====== Data shown ======

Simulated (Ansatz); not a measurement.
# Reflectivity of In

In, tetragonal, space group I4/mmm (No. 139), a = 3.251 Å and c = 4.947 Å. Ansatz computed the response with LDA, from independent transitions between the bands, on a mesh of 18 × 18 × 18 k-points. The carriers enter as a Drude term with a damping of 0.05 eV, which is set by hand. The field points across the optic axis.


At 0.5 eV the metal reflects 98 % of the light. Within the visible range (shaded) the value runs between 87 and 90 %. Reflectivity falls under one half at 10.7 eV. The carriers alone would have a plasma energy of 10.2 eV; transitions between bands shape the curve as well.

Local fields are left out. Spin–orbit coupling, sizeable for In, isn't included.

======

__Work order__
The line with "# Reflectivity of In" marks the end; reproduce exactly every line from the start of the entries up to it, that line included.

__Result__
Simulated (Ansatz); not a measurement.
# Reflectivity of In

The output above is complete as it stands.